### [WORK ITEM]
Both the line containing "Saddle point of" and the line containing "Computed with Ansatz" belong to the span. Output exactly that span from the listing below, and nothing outside it.

### [SOURCE INFORMATION]
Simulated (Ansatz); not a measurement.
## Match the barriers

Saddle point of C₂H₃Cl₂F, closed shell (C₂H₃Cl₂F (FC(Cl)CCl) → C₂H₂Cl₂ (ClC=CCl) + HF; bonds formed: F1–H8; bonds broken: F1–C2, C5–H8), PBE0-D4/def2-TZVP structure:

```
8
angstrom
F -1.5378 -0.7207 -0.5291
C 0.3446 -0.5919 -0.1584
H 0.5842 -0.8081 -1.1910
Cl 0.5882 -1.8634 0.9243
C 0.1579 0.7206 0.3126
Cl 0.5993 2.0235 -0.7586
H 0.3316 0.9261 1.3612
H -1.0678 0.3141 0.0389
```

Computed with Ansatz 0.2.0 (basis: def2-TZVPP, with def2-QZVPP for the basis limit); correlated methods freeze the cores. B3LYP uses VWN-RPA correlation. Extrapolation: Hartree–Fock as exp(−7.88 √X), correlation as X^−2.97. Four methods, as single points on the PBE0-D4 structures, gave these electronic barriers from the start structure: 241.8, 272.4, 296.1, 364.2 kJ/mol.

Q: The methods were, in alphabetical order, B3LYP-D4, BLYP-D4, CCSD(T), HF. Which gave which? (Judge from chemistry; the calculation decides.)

### [ANSWER SECTION]
Saddle point of C₂H₃Cl₂F, closed shell (C₂H₃Cl₂F (FC(Cl)CCl) → C₂H₂Cl₂ (ClC=CCl) + HF; bonds formed: F1–H8; bonds broken: F1–C2, C5–H8), PBE0-D4/def2-TZVP structure:

```
8
angstrom
F -1.5378 -0.7207 -0.5291
C 0.3446 -0.5919 -0.1584
H 0.5842 -0.8081 -1.1910
Cl 0.5882 -1.8634 0.9243
C 0.1579 0.7206 0.3126
Cl 0.5993 2.0235 -0.7586
H 0.3316 0.9261 1.3612
H -1.0678 0.3141 0.0389
```

Computed with Ansatz 0.2.0 (basis: def2-TZVPP, with def2-QZVPP for the basis limit); correlated methods freeze the cores. B3LYP uses VWN-RPA correlation. Extrapolation: Hartree–Fock as exp(−7.88 √X), correlation as X^−2.97. Four methods, as single points on the PBE0-D4 structures, gave these electronic barriers from the start structure: 241.8, 272.4, 296.1, 364.2 kJ/mol.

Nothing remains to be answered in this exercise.